### WORK TASK
As soon as the line containing "How the functional" appears in the material below, start returning lines exactly, and end with the line containing "This cell (22.84".

[Opening EXTRACTED DATA section]

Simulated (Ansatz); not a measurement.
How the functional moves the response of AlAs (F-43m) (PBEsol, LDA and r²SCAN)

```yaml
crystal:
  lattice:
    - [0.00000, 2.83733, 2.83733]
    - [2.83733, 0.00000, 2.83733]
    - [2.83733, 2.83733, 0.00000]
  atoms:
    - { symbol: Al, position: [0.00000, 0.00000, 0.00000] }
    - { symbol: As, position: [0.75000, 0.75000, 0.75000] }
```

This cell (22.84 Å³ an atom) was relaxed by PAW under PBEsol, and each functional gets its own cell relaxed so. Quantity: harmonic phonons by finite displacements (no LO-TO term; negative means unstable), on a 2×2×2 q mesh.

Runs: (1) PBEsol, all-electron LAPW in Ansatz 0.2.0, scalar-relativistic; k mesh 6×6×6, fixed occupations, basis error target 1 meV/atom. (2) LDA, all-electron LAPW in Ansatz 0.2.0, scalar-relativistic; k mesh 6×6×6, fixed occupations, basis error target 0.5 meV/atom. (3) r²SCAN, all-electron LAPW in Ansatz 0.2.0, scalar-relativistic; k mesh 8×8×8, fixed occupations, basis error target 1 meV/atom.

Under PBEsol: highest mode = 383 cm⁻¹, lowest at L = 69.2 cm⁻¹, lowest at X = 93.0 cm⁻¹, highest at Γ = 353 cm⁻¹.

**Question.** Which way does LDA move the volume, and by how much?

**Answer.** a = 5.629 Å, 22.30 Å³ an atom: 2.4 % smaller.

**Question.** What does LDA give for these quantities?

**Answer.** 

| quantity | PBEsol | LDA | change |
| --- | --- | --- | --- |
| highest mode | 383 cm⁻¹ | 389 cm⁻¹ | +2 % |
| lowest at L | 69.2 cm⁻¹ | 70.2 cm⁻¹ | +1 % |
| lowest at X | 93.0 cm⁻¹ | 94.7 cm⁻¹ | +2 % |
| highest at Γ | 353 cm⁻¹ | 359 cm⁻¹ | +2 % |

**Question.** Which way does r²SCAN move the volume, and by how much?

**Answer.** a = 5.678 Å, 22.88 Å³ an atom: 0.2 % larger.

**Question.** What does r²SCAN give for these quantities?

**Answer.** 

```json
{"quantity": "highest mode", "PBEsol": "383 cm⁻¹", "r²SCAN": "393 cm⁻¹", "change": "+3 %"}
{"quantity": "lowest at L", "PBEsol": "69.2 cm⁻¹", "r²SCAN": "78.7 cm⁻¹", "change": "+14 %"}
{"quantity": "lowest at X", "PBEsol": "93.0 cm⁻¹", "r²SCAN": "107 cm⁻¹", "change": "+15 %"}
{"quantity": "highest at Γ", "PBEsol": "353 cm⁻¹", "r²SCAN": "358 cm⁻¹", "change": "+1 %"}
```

[Closing EXTRACTED DATA section]

### ANSWER BOX
How the functional moves the response of AlAs (F-43m) (PBEsol, LDA and r²SCAN)

```yaml
crystal:
  lattice:
    - [0.00000, 2.83733, 2.83733]
    - [2.83733, 0.00000, 2.83733]
    - [2.83733, 2.83733, 0.00000]
  atoms:
    - { symbol: Al, position: [0.00000, 0.00000, 0.00000] }
    - { symbol: As, position: [0.75000, 0.75000, 0.75000] }
```

This cell (22.84 Å³ an atom) was relaxed by PAW under PBEsol, and each functional gets its own cell relaxed so. Quantity: harmonic phonons by finite displacements (no LO-TO term; negative means unstable), on a 2×2×2 q mesh.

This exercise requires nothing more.